▸ Data for review
___
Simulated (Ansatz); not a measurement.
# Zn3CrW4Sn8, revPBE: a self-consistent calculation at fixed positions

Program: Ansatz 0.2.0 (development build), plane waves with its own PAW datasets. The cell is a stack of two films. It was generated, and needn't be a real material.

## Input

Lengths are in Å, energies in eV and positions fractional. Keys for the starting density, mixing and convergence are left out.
___

▸ Work instruction
Write out the whole listing verbatim.

▸ Answer section
Simulated (Ansatz); not a measurement.
# Zn3CrW4Sn8, revPBE: a self-consistent calculation at fixed positions

Program: Ansatz 0.2.0 (development build), plane waves with its own PAW datasets. The cell is a stack of two films. It was generated, and needn't be a real material.

## Input

Lengths are in Å, energies in eV and positions fractional. Keys for the starting density, mixing and convergence are left out.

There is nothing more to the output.